##############################

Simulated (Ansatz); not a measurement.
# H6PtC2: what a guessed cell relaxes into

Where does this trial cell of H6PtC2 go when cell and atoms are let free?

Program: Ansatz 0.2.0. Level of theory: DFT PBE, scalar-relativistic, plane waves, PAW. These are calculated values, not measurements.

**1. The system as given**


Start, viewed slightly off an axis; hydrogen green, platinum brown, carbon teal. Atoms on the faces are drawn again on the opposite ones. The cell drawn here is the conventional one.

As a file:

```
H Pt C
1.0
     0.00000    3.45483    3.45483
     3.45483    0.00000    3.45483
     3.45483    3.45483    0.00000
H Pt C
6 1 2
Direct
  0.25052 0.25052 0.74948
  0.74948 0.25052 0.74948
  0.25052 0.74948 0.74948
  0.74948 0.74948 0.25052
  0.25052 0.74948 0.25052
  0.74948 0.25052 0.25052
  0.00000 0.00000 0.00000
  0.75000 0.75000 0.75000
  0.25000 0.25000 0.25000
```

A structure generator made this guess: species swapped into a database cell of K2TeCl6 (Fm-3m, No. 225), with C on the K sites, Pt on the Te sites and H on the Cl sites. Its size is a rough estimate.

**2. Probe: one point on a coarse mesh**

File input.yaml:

##############################

→ **Brief**:
When you come to the line containing "a coarse mesh**", give it and stop; before that, repeat each line of the material exactly from the first one.

→ **Task solution**:
Simulated (Ansatz); not a measurement.
# H6PtC2: what a guessed cell relaxes into

Where does this trial cell of H6PtC2 go when cell and atoms are let free?

Program: Ansatz 0.2.0. Level of theory: DFT PBE, scalar-relativistic, plane waves, PAW. These are calculated values, not measurements.

**1. The system as given**


Start, viewed slightly off an axis; hydrogen green, platinum brown, carbon teal. Atoms on the faces are drawn again on the opposite ones. The cell drawn here is the conventional one.

As a file:

```
H Pt C
1.0
     0.00000    3.45483    3.45483
     3.45483    0.00000    3.45483
     3.45483    3.45483    0.00000
H Pt C
6 1 2
Direct
  0.25052 0.25052 0.74948
  0.74948 0.25052 0.74948
  0.25052 0.74948 0.74948
  0.74948 0.74948 0.25052
  0.25052 0.74948 0.25052
  0.74948 0.25052 0.25052
  0.00000 0.00000 0.00000
  0.75000 0.75000 0.75000
  0.25000 0.25000 0.25000
```

A structure generator made this guess: species swapped into a database cell of K2TeCl6 (Fm-3m, No. 225), with C on the K sites, Pt on the Te sites and H on the Cl sites. Its size is a rough estimate.

**2. Probe: one point on a coarse mesh**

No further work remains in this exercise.